▶ [Activity]: The required output consists solely of the lines from the top of the listing through the line containing "# SbPd3, a composed", transcribed exactly.

─── Records supplied ───
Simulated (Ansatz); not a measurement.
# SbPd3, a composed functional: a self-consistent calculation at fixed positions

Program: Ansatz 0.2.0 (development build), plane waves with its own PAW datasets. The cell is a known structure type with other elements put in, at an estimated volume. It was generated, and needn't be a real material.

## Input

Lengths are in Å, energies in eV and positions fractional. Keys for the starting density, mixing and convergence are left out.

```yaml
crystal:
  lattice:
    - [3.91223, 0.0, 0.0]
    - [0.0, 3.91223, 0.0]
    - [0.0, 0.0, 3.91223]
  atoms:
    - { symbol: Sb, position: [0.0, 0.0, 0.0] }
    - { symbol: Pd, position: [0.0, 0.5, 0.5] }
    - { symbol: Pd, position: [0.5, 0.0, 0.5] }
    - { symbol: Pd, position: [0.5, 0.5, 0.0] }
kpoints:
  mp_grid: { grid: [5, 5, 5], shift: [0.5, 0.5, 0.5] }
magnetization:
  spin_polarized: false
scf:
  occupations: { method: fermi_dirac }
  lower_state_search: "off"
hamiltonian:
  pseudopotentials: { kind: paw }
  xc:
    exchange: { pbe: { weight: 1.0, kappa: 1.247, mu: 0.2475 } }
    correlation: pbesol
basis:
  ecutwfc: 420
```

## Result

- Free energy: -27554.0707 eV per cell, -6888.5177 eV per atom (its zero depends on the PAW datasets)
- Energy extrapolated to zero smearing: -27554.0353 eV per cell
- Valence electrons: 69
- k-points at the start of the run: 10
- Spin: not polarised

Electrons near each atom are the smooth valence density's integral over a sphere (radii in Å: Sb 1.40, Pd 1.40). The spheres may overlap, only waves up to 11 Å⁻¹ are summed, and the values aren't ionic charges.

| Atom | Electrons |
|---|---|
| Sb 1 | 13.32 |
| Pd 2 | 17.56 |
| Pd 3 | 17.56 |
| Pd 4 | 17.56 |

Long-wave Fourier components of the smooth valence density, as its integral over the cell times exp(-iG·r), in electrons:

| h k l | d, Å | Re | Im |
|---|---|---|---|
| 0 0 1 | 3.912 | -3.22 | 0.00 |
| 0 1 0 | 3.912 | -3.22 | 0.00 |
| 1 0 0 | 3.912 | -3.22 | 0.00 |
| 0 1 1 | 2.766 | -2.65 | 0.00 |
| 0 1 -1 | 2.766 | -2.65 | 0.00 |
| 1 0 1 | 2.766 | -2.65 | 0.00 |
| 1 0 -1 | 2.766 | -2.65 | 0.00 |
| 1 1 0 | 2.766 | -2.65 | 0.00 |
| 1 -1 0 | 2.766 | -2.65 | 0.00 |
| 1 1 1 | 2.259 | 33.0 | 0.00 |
───

▶ [Expected answer]:
Simulated (Ansatz); not a measurement.
# SbPd3, a composed functional: a self-consistent calculation at fixed positions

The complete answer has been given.